Give the data again in full. Keep every line the same.

____ Recorded information
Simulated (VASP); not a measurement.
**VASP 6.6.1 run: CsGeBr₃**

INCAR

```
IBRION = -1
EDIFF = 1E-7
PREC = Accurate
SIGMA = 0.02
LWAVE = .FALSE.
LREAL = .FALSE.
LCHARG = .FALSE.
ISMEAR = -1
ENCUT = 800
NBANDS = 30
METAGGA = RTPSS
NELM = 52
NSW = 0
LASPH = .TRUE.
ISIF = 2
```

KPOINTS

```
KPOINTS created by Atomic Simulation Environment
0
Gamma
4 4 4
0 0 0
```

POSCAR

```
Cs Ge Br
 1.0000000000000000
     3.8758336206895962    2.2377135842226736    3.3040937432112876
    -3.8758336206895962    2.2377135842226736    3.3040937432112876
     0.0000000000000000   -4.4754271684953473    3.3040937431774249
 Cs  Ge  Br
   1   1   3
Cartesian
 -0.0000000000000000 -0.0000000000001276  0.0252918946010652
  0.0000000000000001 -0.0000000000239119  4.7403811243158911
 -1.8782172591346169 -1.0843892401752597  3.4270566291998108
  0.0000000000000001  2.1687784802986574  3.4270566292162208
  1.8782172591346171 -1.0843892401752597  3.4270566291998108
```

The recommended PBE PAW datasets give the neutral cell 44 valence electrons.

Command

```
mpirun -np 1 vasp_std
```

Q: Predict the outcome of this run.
________

=== Written reply ===
Simulated (VASP); not a measurement.
**VASP 6.6.1 run: CsGeBr₃**

INCAR

```
IBRION = -1
EDIFF = 1E-7
PREC = Accurate
SIGMA = 0.02
LWAVE = .FALSE.
LREAL = .FALSE.
LCHARG = .FALSE.
ISMEAR = -1
ENCUT = 800
NBANDS = 30
METAGGA = RTPSS
NELM = 52
NSW = 0
LASPH = .TRUE.
ISIF = 2
```

KPOINTS

```
KPOINTS created by Atomic Simulation Environment
0
Gamma
4 4 4
0 0 0
```

POSCAR

```
Cs Ge Br
 1.0000000000000000
     3.8758336206895962    2.2377135842226736    3.3040937432112876
    -3.8758336206895962    2.2377135842226736    3.3040937432112876
     0.0000000000000000   -4.4754271684953473    3.3040937431774249
 Cs  Ge  Br
   1   1   3
Cartesian
 -0.0000000000000000 -0.0000000000001276  0.0252918946010652
  0.0000000000000001 -0.0000000000239119  4.7403811243158911
 -1.8782172591346169 -1.0843892401752597  3.4270566291998108
  0.0000000000000001  2.1687784802986574  3.4270566292162208
  1.8782172591346171 -1.0843892401752597  3.4270566291998108
```

The recommended PBE PAW datasets give the neutral cell 44 valence electrons.

Command

```
mpirun -np 1 vasp_std
```

Q: Predict the outcome of this run.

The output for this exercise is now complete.